> [DATA SUPPLIED]
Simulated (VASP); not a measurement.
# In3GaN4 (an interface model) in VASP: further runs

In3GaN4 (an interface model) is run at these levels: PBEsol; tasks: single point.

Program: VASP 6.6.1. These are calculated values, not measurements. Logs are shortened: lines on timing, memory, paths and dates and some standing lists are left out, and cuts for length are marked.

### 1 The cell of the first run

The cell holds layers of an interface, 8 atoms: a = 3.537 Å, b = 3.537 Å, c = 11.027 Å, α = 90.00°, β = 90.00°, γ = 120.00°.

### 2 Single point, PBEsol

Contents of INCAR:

> [WORK TASK] Repeat the whole listing verbatim.

> [SOLUTION]
Simulated (VASP); not a measurement.
# In3GaN4 (an interface model) in VASP: further runs

In3GaN4 (an interface model) is run at these levels: PBEsol; tasks: single point.

Program: VASP 6.6.1. These are calculated values, not measurements. Logs are shortened: lines on timing, memory, paths and dates and some standing lists are left out, and cuts for length are marked.

### 1 The cell of the first run

The cell holds layers of an interface, 8 atoms: a = 3.537 Å, b = 3.537 Å, c = 11.027 Å, α = 90.00°, β = 90.00°, γ = 120.00°.

### 2 Single point, PBEsol

Contents of INCAR:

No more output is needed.